======== DATA SECTION
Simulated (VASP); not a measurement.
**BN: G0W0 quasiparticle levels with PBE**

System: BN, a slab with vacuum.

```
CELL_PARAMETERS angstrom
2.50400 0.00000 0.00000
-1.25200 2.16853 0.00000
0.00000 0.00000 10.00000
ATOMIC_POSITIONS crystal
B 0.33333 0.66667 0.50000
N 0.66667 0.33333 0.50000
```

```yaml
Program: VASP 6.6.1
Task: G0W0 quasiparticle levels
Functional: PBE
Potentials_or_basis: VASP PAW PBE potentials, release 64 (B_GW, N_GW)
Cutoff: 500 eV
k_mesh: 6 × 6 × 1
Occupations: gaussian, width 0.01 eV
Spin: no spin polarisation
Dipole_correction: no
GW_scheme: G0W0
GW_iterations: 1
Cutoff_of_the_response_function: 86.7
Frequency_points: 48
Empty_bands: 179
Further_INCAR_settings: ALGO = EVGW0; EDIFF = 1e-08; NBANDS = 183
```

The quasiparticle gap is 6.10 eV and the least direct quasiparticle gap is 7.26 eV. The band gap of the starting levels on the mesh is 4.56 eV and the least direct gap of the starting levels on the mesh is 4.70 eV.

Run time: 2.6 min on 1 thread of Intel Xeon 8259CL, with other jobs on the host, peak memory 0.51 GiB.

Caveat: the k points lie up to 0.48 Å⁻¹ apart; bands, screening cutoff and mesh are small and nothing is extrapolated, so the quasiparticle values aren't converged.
================

## WORK ORDER
Transcribe verbatim. Cover the lines from the first line of the entries above to the line containing "The quasiparticle gap", inclusive.

## RESULT
Simulated (VASP); not a measurement.
**BN: G0W0 quasiparticle levels with PBE**

System: BN, a slab with vacuum.

```
CELL_PARAMETERS angstrom
2.50400 0.00000 0.00000
-1.25200 2.16853 0.00000
0.00000 0.00000 10.00000
ATOMIC_POSITIONS crystal
B 0.33333 0.66667 0.50000
N 0.66667 0.33333 0.50000
```

```yaml
Program: VASP 6.6.1
Task: G0W0 quasiparticle levels
Functional: PBE
Potentials_or_basis: VASP PAW PBE potentials, release 64 (B_GW, N_GW)
Cutoff: 500 eV
k_mesh: 6 × 6 × 1
Occupations: gaussian, width 0.01 eV
Spin: no spin polarisation
Dipole_correction: no
GW_scheme: G0W0
GW_iterations: 1
Cutoff_of_the_response_function: 86.7
Frequency_points: 48
Empty_bands: 179
Further_INCAR_settings: ALGO = EVGW0; EDIFF = 1e-08; NBANDS = 183
```

The quasiparticle gap is 6.10 eV and the least direct quasiparticle gap is 7.26 eV. The band gap of the starting levels on the mesh is 4.56 eV and the least direct gap of the starting levels on the mesh is 4.70 eV.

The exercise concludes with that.